## Action item
Would you repeat all of the records underneath, exactly as written?

## Data for review
▬▬▬▬▬▬

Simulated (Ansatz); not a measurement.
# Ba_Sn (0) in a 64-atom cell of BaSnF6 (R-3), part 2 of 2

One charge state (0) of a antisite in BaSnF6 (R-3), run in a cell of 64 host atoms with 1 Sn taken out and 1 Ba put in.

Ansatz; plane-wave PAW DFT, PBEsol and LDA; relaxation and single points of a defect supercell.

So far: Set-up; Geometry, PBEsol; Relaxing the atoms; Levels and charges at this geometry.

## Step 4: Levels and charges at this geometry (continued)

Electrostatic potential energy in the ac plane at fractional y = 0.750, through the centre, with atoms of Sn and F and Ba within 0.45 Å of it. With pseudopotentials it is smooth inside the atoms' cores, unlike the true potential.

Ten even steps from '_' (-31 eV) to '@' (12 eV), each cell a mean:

▬▬▬▬▬▬

## Response
Simulated (Ansatz); not a measurement.
# Ba_Sn (0) in a 64-atom cell of BaSnF6 (R-3), part 2 of 2

One charge state (0) of a antisite in BaSnF6 (R-3), run in a cell of 64 host atoms with 1 Sn taken out and 1 Ba put in.

Ansatz; plane-wave PAW DFT, PBEsol and LDA; relaxation and single points of a defect supercell.

So far: Set-up; Geometry, PBEsol; Relaxing the atoms; Levels and charges at this geometry.

## Step 4: Levels and charges at this geometry (continued)

Electrostatic potential energy in the ac plane at fractional y = 0.750, through the centre, with atoms of Sn and F and Ba within 0.45 Å of it. With pseudopotentials it is smooth inside the atoms' cores, unlike the true potential.

Ten even steps from '_' (-31 eV) to '@' (12 eV), each cell a mean:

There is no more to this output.